> WORK ORDER: All that should come back is the lines of the data below from the one containing "The results are computed with MOPAC 23.2.5." to the one containing "C4H3F3 has 10", inclusive, exactly as they stand.

(SUPPLIED INFORMATION)

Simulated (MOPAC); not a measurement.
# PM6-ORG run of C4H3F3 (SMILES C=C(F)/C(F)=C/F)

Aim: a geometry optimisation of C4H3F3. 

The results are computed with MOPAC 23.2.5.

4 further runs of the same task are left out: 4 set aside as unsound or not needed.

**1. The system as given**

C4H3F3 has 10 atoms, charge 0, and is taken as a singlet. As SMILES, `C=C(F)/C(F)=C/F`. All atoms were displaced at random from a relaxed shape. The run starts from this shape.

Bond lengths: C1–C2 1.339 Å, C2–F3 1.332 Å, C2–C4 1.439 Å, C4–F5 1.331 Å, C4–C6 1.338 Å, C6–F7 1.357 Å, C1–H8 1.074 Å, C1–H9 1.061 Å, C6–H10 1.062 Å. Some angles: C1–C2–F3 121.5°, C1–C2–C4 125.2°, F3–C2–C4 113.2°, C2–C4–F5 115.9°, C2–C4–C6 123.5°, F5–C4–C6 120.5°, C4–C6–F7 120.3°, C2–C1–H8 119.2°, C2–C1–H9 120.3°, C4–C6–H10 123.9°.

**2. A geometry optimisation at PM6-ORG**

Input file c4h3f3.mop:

(End SUPPLIED INFORMATION)

> WRITTEN ANSWER:
The results are computed with MOPAC 23.2.5.

4 further runs of the same task are left out: 4 set aside as unsound or not needed.

**1. The system as given**

C4H3F3 has 10 atoms, charge 0, and is taken as a singlet. As SMILES, `C=C(F)/C(F)=C/F`. All atoms were displaced at random from a relaxed shape. The run starts from this shape.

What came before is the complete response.